• SOURCE MATERIAL:
-- -- --

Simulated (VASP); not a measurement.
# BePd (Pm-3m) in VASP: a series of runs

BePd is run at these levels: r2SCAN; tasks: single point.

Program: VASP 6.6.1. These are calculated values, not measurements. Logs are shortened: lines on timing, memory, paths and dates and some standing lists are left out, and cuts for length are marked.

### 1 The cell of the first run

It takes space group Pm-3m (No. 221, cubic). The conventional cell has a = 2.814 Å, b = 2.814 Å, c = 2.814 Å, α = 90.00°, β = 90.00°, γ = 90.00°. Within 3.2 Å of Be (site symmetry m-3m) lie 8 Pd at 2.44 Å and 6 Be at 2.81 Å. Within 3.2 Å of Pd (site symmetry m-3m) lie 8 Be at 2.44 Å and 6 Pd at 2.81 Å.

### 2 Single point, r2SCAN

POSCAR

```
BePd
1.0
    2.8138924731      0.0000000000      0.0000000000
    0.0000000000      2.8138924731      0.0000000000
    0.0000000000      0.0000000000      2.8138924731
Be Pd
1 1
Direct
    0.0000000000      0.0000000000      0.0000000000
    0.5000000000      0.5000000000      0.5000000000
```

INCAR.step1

-- -- --

• ASSIGNMENT: Could you repeat the listing above, exactly as it is shown?

• PROBLEM SOLUTION:
Simulated (VASP); not a measurement.
# BePd (Pm-3m) in VASP: a series of runs

BePd is run at these levels: r2SCAN; tasks: single point.

Program: VASP 6.6.1. These are calculated values, not measurements. Logs are shortened: lines on timing, memory, paths and dates and some standing lists are left out, and cuts for length are marked.

### 1 The cell of the first run

It takes space group Pm-3m (No. 221, cubic). The conventional cell has a = 2.814 Å, b = 2.814 Å, c = 2.814 Å, α = 90.00°, β = 90.00°, γ = 90.00°. Within 3.2 Å of Be (site symmetry m-3m) lie 8 Pd at 2.44 Å and 6 Be at 2.81 Å. Within 3.2 Å of Pd (site symmetry m-3m) lie 8 Be at 2.44 Å and 6 Pd at 2.81 Å.

### 2 Single point, r2SCAN

POSCAR

```
BePd
1.0
    2.8138924731      0.0000000000      0.0000000000
    0.0000000000      2.8138924731      0.0000000000
    0.0000000000      0.0000000000      2.8138924731
Be Pd
1 1
Direct
    0.0000000000      0.0000000000      0.0000000000
    0.5000000000      0.5000000000      0.5000000000
```

INCAR.step1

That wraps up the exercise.